Material shown:
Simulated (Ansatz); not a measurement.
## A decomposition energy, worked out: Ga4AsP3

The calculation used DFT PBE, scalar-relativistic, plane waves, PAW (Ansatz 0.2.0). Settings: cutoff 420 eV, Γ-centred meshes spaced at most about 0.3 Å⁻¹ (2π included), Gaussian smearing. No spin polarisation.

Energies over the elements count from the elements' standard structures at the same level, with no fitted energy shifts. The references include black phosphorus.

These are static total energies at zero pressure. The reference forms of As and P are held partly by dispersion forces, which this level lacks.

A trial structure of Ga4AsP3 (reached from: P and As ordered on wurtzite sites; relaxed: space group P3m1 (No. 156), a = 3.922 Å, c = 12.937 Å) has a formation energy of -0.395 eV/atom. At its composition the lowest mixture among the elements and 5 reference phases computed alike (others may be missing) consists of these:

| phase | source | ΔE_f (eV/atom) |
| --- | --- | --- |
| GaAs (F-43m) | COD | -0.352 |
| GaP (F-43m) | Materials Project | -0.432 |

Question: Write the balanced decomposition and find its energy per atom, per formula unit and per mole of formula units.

Requirement: In the listing above, locate the line containing "The calculation used" and the line containing "Project | -0.432 |". Extract those two lines and every line between them, exactly as written, and only those.

Your response:
The calculation used DFT PBE, scalar-relativistic, plane waves, PAW (Ansatz 0.2.0). Settings: cutoff 420 eV, Γ-centred meshes spaced at most about 0.3 Å⁻¹ (2π included), Gaussian smearing. No spin polarisation.

Energies over the elements count from the elements' standard structures at the same level, with no fitted energy shifts. The references include black phosphorus.

These are static total energies at zero pressure. The reference forms of As and P are held partly by dispersion forces, which this level lacks.

A trial structure of Ga4AsP3 (reached from: P and As ordered on wurtzite sites; relaxed: space group P3m1 (No. 156), a = 3.922 Å, c = 12.937 Å) has a formation energy of -0.395 eV/atom. At its composition the lowest mixture among the elements and 5 reference phases computed alike (others may be missing) consists of these:

| phase | source | ΔE_f (eV/atom) |
| --- | --- | --- |
| GaAs (F-43m) | COD | -0.352 |
| GaP (F-43m) | Materials Project | -0.432 |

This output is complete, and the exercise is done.